▼▼▼

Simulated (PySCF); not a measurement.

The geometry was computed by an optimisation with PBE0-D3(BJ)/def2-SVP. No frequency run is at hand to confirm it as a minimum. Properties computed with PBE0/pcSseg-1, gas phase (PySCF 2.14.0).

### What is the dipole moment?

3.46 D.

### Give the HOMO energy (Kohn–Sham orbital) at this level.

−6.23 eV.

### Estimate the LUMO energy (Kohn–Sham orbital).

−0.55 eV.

▲▲▲

(ASSIGNED TASK): In the data above, which lines lie between the line with "### What is the dipole moment?" and the line with "### Estimate the", inclusive? Print those lines exactly and nothing else.

(ANSWER SECTION):
### What is the dipole moment?

3.46 D.

### Give the HOMO energy (Kohn–Sham orbital) at this level.

−6.23 eV.

### Estimate the LUMO energy (Kohn–Sham orbital).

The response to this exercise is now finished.